**WORK TASK:** Each entry below must appear in the answer exactly as written.

**SUPPLIED ENTRIES:**
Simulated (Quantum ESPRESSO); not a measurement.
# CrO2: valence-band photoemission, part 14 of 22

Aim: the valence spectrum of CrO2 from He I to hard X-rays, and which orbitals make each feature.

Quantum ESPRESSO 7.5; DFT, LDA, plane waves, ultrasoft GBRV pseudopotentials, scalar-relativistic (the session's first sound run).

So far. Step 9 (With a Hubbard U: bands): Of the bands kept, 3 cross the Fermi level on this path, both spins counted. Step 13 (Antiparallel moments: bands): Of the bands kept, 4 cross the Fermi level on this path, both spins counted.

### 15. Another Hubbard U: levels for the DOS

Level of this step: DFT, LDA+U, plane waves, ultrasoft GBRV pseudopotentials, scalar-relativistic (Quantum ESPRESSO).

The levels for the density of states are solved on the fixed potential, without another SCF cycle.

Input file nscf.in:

**ANSWER BOX:**
Simulated (Quantum ESPRESSO); not a measurement.
# CrO2: valence-band photoemission, part 14 of 22

Aim: the valence spectrum of CrO2 from He I to hard X-rays, and which orbitals make each feature.

Quantum ESPRESSO 7.5; DFT, LDA, plane waves, ultrasoft GBRV pseudopotentials, scalar-relativistic (the session's first sound run).

So far. Step 9 (With a Hubbard U: bands): Of the bands kept, 3 cross the Fermi level on this path, both spins counted. Step 13 (Antiparallel moments: bands): Of the bands kept, 4 cross the Fermi level on this path, both spins counted.

### 15. Another Hubbard U: levels for the DOS

Level of this step: DFT, LDA+U, plane waves, ultrasoft GBRV pseudopotentials, scalar-relativistic (Quantum ESPRESSO).

The levels for the density of states are solved on the fixed potential, without another SCF cycle.

Input file nscf.in:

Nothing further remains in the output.